----- PROVIDED DATA

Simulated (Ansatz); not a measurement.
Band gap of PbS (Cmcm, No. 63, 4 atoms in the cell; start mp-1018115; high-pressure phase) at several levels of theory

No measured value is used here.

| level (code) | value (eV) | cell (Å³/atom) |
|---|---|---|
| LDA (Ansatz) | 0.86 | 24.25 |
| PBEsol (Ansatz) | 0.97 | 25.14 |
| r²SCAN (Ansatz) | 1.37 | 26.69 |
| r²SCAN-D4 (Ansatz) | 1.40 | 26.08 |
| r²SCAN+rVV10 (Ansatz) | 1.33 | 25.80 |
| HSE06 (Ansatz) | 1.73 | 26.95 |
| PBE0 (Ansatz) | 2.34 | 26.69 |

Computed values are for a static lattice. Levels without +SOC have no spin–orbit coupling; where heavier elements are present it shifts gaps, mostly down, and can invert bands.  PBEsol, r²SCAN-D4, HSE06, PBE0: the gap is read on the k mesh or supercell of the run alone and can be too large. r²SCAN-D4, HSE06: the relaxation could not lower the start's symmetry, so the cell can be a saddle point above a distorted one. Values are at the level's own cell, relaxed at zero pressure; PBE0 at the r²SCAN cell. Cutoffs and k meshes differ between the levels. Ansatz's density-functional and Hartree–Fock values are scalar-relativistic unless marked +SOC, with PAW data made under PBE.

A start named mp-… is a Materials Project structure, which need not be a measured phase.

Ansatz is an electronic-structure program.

----------

● WORK REQUEST:
The listing above holds a line with "Computed values are" and a line with "A start named". Print the stretch from the first through the second, exactly and alone.

● SOLUTION:
Computed values are for a static lattice. Levels without +SOC have no spin–orbit coupling; where heavier elements are present it shifts gaps, mostly down, and can invert bands.  PBEsol, r²SCAN-D4, HSE06, PBE0: the gap is read on the k mesh or supercell of the run alone and can be too large. r²SCAN-D4, HSE06: the relaxation could not lower the start's symmetry, so the cell can be a saddle point above a distorted one. Values are at the level's own cell, relaxed at zero pressure; PBE0 at the r²SCAN cell. Cutoffs and k meshes differ between the levels. Ansatz's density-functional and Hartree–Fock values are scalar-relativistic unless marked +SOC, with PAW data made under PBE.

A start named mp-… is a Materials Project structure, which need not be a measured phase.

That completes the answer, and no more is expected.